→ DATA TO EXAMINE:
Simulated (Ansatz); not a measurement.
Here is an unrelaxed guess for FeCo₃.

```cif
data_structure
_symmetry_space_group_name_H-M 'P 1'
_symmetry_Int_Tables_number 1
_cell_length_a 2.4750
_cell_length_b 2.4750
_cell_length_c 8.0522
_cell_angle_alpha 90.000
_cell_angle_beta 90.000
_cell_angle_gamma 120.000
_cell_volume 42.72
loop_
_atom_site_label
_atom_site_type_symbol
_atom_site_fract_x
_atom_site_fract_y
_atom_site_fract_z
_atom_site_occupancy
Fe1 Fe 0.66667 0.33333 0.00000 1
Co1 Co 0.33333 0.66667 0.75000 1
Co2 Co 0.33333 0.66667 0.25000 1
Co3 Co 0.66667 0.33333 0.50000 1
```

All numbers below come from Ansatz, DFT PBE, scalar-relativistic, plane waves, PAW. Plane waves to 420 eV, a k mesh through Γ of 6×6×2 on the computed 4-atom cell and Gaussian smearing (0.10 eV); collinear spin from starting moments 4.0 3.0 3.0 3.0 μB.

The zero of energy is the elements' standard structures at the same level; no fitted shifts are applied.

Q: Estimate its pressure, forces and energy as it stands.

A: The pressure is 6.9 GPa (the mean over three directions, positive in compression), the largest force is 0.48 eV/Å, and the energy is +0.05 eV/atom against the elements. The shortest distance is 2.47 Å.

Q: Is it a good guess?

→ REQUIREMENT: Retype the records above exactly, from their first line through the line that contains "Q: Estimate its", and stop there.

→ SOLUTION:
Simulated (Ansatz); not a measurement.
Here is an unrelaxed guess for FeCo₃.

```cif
data_structure
_symmetry_space_group_name_H-M 'P 1'
_symmetry_Int_Tables_number 1
_cell_length_a 2.4750
_cell_length_b 2.4750
_cell_length_c 8.0522
_cell_angle_alpha 90.000
_cell_angle_beta 90.000
_cell_angle_gamma 120.000
_cell_volume 42.72
loop_
_atom_site_label
_atom_site_type_symbol
_atom_site_fract_x
_atom_site_fract_y
_atom_site_fract_z
_atom_site_occupancy
Fe1 Fe 0.66667 0.33333 0.00000 1
Co1 Co 0.33333 0.66667 0.75000 1
Co2 Co 0.33333 0.66667 0.25000 1
Co3 Co 0.66667 0.33333 0.50000 1
```

All numbers below come from Ansatz, DFT PBE, scalar-relativistic, plane waves, PAW. Plane waves to 420 eV, a k mesh through Γ of 6×6×2 on the computed 4-atom cell and Gaussian smearing (0.10 eV); collinear spin from starting moments 4.0 3.0 3.0 3.0 μB.

The zero of energy is the elements' standard structures at the same level; no fitted shifts are applied.

Q: Estimate its pressure, forces and energy as it stands.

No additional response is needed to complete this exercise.